Work order: Below are some records; each one is to be set down again exactly.

Recorded data:
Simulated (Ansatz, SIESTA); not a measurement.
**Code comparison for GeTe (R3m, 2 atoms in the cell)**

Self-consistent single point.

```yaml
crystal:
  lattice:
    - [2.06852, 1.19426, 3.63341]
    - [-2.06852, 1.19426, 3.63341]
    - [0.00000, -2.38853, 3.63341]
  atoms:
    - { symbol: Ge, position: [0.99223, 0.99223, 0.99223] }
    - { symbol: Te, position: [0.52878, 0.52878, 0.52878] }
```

Exercise answer:
Simulated (Ansatz, SIESTA); not a measurement.
**Code comparison for GeTe (R3m, 2 atoms in the cell)**

Self-consistent single point.

```yaml
crystal:
  lattice:
    - [2.06852, 1.19426, 3.63341]
    - [-2.06852, 1.19426, 3.63341]
    - [0.00000, -2.38853, 3.63341]
  atoms:
    - { symbol: Ge, position: [0.99223, 0.99223, 0.99223] }
    - { symbol: Te, position: [0.52878, 0.52878, 0.52878] }
```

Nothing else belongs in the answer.